Required action: Transcribe the listing below exactly, leaving nothing out.

--
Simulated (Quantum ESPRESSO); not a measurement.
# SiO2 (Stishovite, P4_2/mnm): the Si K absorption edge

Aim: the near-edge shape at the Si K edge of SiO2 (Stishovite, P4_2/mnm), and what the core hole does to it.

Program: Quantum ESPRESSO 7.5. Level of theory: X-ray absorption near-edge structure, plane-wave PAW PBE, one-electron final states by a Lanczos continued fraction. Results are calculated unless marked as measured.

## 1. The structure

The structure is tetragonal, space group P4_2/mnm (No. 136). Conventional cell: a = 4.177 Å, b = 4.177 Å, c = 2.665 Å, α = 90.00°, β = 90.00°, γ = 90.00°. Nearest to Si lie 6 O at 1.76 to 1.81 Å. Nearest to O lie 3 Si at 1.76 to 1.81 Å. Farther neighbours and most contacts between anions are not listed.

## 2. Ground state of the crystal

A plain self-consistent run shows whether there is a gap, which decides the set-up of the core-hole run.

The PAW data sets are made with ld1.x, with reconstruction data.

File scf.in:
--

Your solution:
Simulated (Quantum ESPRESSO); not a measurement.
# SiO2 (Stishovite, P4_2/mnm): the Si K absorption edge

Aim: the near-edge shape at the Si K edge of SiO2 (Stishovite, P4_2/mnm), and what the core hole does to it.

Program: Quantum ESPRESSO 7.5. Level of theory: X-ray absorption near-edge structure, plane-wave PAW PBE, one-electron final states by a Lanczos continued fraction. Results are calculated unless marked as measured.

## 1. The structure

The structure is tetragonal, space group P4_2/mnm (No. 136). Conventional cell: a = 4.177 Å, b = 4.177 Å, c = 2.665 Å, α = 90.00°, β = 90.00°, γ = 90.00°. Nearest to Si lie 6 O at 1.76 to 1.81 Å. Nearest to O lie 3 Si at 1.76 to 1.81 Å. Farther neighbours and most contacts between anions are not listed.

## 2. Ground state of the crystal

A plain self-consistent run shows whether there is a gap, which decides the set-up of the core-hole run.

The PAW data sets are made with ld1.x, with reconstruction data.

File scf.in:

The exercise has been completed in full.